• ASSIGNED TASK: Every entry is to be written out word for word.

• DATA EXCERPTS:
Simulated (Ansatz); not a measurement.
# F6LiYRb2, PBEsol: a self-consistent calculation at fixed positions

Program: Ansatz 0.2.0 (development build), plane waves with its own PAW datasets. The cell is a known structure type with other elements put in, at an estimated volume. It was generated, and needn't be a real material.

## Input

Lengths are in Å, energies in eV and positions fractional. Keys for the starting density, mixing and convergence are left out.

• RESPONSE:
Simulated (Ansatz); not a measurement.
# F6LiYRb2, PBEsol: a self-consistent calculation at fixed positions

Program: Ansatz 0.2.0 (development build), plane waves with its own PAW datasets. The cell is a known structure type with other elements put in, at an estimated volume. It was generated, and needn't be a real material.

## Input

Lengths are in Å, energies in eV and positions fractional. Keys for the starting density, mixing and convergence are left out.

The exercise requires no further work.